**RAW DATA**
>>>>
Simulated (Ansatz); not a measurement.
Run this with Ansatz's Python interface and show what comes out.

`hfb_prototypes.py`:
<<<<

Give back the entries exactly. Omit none of them.

Simulated (Ansatz); not a measurement.
Run this with Ansatz's Python interface and show what comes out.

`hfb_prototypes.py`:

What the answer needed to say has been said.